▸ **Raw data**
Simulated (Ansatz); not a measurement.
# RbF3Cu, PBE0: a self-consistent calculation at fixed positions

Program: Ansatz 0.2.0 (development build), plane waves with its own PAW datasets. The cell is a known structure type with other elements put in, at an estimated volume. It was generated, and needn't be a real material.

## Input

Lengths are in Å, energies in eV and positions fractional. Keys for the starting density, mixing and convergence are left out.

▸ **Action item**
The task requires an exact transcription of all the data.

▸ **Exercise answer**
Simulated (Ansatz); not a measurement.
# RbF3Cu, PBE0: a self-consistent calculation at fixed positions

Program: Ansatz 0.2.0 (development build), plane waves with its own PAW datasets. The cell is a known structure type with other elements put in, at an estimated volume. It was generated, and needn't be a real material.

## Input

Lengths are in Å, energies in eV and positions fractional. Keys for the starting density, mixing and convergence are left out.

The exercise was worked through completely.